Go through the entries and write each one out again unchanged.

Start of Dataset extract
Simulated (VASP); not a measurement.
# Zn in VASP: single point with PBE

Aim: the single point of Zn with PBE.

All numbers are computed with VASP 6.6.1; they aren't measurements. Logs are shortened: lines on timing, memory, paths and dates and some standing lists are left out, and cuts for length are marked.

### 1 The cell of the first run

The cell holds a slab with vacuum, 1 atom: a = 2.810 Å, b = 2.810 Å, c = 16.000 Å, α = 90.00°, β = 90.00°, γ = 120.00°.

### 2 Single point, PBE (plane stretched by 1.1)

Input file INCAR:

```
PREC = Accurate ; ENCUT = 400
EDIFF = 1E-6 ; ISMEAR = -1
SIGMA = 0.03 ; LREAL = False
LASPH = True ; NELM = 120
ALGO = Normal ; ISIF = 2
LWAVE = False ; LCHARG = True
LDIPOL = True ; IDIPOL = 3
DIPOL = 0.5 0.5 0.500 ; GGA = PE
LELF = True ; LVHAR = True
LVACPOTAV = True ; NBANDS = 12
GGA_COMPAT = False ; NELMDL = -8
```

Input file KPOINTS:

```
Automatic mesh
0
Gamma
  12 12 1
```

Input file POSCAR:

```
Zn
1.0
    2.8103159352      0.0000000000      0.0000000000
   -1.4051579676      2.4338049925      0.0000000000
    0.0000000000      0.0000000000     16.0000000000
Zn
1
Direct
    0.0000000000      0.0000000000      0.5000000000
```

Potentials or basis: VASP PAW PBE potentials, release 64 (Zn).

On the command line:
End of Dataset extract

_Task solution_:
Simulated (VASP); not a measurement.
# Zn in VASP: single point with PBE

Aim: the single point of Zn with PBE.

All numbers are computed with VASP 6.6.1; they aren't measurements. Logs are shortened: lines on timing, memory, paths and dates and some standing lists are left out, and cuts for length are marked.

### 1 The cell of the first run

The cell holds a slab with vacuum, 1 atom: a = 2.810 Å, b = 2.810 Å, c = 16.000 Å, α = 90.00°, β = 90.00°, γ = 120.00°.

### 2 Single point, PBE (plane stretched by 1.1)

Input file INCAR:

```
PREC = Accurate ; ENCUT = 400
EDIFF = 1E-6 ; ISMEAR = -1
SIGMA = 0.03 ; LREAL = False
LASPH = True ; NELM = 120
ALGO = Normal ; ISIF = 2
LWAVE = False ; LCHARG = True
LDIPOL = True ; IDIPOL = 3
DIPOL = 0.5 0.5 0.500 ; GGA = PE
LELF = True ; LVHAR = True
LVACPOTAV = True ; NBANDS = 12
GGA_COMPAT = False ; NELMDL = -8
```

Input file KPOINTS:

```
Automatic mesh
0
Gamma
  12 12 1
```

Input file POSCAR:

```
Zn
1.0
    2.8103159352      0.0000000000      0.0000000000
   -1.4051579676      2.4338049925      0.0000000000
    0.0000000000      0.0000000000     16.0000000000
Zn
1
Direct
    0.0000000000      0.0000000000      0.5000000000
```

Potentials or basis: VASP PAW PBE potentials, release 64 (Zn).

On the command line:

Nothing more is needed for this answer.